• DATA LISTING
= Beginning of Section =
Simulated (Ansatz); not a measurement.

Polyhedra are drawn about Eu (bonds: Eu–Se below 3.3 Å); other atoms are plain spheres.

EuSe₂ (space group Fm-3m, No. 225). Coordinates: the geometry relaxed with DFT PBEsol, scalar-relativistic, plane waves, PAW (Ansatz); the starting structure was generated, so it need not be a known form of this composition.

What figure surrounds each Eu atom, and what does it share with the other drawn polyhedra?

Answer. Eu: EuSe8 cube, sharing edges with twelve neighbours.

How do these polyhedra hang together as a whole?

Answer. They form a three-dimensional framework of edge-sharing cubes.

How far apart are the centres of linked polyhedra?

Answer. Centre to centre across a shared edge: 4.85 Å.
= End of Section =

• ACTION ITEM
Only the lines above from the one with "Answer. They form" through the one with "How far apart" should be duplicated, character for character.

• ANSWER SECTION
Answer. They form a three-dimensional framework of edge-sharing cubes.

How far apart are the centres of linked polyhedra?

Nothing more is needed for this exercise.